_Assignment_: Repeat the records below exactly, beginning at the first line and finishing with the line that contains "Aim: where do".

_Listed entries_:
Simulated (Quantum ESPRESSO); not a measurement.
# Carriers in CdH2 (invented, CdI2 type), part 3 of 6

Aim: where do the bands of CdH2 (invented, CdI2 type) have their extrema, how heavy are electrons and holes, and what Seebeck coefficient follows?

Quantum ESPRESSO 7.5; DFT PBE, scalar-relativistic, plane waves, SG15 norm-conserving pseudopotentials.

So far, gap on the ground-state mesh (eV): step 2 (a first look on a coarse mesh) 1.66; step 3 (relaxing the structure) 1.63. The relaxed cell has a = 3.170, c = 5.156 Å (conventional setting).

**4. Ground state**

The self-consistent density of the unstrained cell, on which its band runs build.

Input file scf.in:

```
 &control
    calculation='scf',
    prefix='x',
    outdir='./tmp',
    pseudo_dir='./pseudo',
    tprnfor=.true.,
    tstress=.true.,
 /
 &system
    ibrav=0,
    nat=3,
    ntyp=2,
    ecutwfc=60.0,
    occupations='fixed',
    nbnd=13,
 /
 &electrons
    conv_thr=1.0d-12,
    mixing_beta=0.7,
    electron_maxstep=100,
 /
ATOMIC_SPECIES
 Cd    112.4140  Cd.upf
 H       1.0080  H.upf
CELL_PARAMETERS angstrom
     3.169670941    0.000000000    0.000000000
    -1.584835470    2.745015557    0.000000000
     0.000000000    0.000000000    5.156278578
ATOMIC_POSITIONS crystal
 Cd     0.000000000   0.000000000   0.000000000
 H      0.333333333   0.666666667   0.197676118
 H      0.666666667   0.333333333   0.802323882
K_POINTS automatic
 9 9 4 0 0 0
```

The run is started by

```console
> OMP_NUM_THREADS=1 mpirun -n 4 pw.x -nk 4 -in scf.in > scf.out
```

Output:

_Written response_:
Simulated (Quantum ESPRESSO); not a measurement.
# Carriers in CdH2 (invented, CdI2 type), part 3 of 6

Aim: where do the bands of CdH2 (invented, CdI2 type) have their extrema, how heavy are electrons and holes, and what Seebeck coefficient follows?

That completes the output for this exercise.